▸ **Activity**: The entries should be given again in full. Alter nothing.

▸ **Information**:
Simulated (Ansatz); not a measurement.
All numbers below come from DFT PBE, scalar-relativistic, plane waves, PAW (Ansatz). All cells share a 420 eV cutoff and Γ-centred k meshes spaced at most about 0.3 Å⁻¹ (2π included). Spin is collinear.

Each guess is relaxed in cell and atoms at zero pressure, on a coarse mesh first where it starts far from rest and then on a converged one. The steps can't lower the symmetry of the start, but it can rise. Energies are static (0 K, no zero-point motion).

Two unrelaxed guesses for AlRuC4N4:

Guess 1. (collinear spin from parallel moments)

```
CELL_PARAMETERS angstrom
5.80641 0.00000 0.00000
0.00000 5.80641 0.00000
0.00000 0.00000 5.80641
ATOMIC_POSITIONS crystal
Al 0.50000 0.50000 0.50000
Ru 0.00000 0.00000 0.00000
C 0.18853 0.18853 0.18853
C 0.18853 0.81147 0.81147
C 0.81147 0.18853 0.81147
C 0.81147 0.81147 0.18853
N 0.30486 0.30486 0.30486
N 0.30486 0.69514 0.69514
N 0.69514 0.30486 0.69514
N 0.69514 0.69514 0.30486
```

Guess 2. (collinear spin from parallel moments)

▸ **Task result**:
Simulated (Ansatz); not a measurement.
All numbers below come from DFT PBE, scalar-relativistic, plane waves, PAW (Ansatz). All cells share a 420 eV cutoff and Γ-centred k meshes spaced at most about 0.3 Å⁻¹ (2π included). Spin is collinear.

Each guess is relaxed in cell and atoms at zero pressure, on a coarse mesh first where it starts far from rest and then on a converged one. The steps can't lower the symmetry of the start, but it can rise. Energies are static (0 K, no zero-point motion).

Two unrelaxed guesses for AlRuC4N4:

Guess 1. (collinear spin from parallel moments)

```
CELL_PARAMETERS angstrom
5.80641 0.00000 0.00000
0.00000 5.80641 0.00000
0.00000 0.00000 5.80641
ATOMIC_POSITIONS crystal
Al 0.50000 0.50000 0.50000
Ru 0.00000 0.00000 0.00000
C 0.18853 0.18853 0.18853
C 0.18853 0.81147 0.81147
C 0.81147 0.18853 0.81147
C 0.81147 0.81147 0.18853
N 0.30486 0.30486 0.30486
N 0.30486 0.69514 0.69514
N 0.69514 0.30486 0.69514
N 0.69514 0.69514 0.30486
```

Guess 2. (collinear spin from parallel moments)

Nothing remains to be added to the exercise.